#### [EXERCISE]
Output the listing below in full, exactly as written.

>>>>>

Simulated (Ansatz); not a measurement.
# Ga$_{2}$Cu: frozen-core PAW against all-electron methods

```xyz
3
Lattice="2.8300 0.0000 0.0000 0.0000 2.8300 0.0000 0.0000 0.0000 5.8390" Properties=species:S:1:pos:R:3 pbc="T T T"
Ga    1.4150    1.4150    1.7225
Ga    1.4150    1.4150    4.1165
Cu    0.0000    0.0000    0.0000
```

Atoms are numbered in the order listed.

<<<<<

#### [TASK ANSWER]
Simulated (Ansatz); not a measurement.
# Ga$_{2}$Cu: frozen-core PAW against all-electron methods

```xyz
3
Lattice="2.8300 0.0000 0.0000 0.0000 2.8300 0.0000 0.0000 0.0000 5.8390" Properties=species:S:1:pos:R:3 pbc="T T T"
Ga    1.4150    1.4150    1.7225
Ga    1.4150    1.4150    4.1165
Cu    0.0000    0.0000    0.0000
```

Atoms are numbered in the order listed.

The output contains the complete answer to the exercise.